Up to and including the line with "Plane waves to", output the records exactly as they appear.

Data for review:

Segment Open

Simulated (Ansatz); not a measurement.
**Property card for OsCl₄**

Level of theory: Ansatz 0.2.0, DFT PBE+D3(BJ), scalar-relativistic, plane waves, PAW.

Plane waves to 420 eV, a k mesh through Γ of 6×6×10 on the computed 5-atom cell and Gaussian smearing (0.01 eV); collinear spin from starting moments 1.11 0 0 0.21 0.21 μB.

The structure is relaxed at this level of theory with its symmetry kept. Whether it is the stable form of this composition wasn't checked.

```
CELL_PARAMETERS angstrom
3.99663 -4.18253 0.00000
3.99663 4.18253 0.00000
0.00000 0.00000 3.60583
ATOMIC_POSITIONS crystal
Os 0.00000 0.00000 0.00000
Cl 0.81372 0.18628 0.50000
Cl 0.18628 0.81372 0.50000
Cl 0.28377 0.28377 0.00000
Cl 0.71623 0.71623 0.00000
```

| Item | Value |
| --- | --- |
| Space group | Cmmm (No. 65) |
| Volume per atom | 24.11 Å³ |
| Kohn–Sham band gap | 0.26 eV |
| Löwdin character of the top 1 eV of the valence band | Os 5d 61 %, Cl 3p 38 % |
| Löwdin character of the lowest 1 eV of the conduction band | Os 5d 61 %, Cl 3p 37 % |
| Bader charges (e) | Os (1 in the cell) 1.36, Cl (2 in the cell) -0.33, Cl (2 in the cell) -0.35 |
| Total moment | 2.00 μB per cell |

Segment Closed

Your response:
Simulated (Ansatz); not a measurement.
**Property card for OsCl₄**

Level of theory: Ansatz 0.2.0, DFT PBE+D3(BJ), scalar-relativistic, plane waves, PAW.

Plane waves to 420 eV, a k mesh through Γ of 6×6×10 on the computed 5-atom cell and Gaussian smearing (0.01 eV); collinear spin from starting moments 1.11 0 0 0.21 0.21 μB.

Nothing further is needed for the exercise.